◆ Work order: Write out, from the entries below, exactly the lines that run between the lines holding "Electronic reaction energy" and "Answer: From 107.4", inclusive, and stop there.

⟨
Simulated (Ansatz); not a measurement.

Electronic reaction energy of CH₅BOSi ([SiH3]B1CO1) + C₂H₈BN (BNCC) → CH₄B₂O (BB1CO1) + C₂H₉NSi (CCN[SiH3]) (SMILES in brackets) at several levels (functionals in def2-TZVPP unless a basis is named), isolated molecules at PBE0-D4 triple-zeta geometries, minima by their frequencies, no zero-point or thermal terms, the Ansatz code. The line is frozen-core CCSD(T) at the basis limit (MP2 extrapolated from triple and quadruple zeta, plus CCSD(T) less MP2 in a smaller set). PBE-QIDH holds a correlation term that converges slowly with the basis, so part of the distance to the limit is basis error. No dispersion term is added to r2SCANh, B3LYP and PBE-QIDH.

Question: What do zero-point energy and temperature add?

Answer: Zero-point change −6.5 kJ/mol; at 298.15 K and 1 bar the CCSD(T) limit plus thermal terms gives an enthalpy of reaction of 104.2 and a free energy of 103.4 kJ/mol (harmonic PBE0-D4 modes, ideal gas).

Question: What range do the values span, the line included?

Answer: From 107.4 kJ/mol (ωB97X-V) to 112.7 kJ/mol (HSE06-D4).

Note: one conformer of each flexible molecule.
⟩

◆ Written reply:
Electronic reaction energy of CH₅BOSi ([SiH3]B1CO1) + C₂H₈BN (BNCC) → CH₄B₂O (BB1CO1) + C₂H₉NSi (CCN[SiH3]) (SMILES in brackets) at several levels (functionals in def2-TZVPP unless a basis is named), isolated molecules at PBE0-D4 triple-zeta geometries, minima by their frequencies, no zero-point or thermal terms, the Ansatz code. The line is frozen-core CCSD(T) at the basis limit (MP2 extrapolated from triple and quadruple zeta, plus CCSD(T) less MP2 in a smaller set). PBE-QIDH holds a correlation term that converges slowly with the basis, so part of the distance to the limit is basis error. No dispersion term is added to r2SCANh, B3LYP and PBE-QIDH.

Question: What do zero-point energy and temperature add?

Answer: Zero-point change −6.5 kJ/mol; at 298.15 K and 1 bar the CCSD(T) limit plus thermal terms gives an enthalpy of reaction of 104.2 and a free energy of 103.4 kJ/mol (harmonic PBE0-D4 modes, ideal gas).

Question: What range do the values span, the line included?

Answer: From 107.4 kJ/mol (ωB97X-V) to 112.7 kJ/mol (HSE06-D4).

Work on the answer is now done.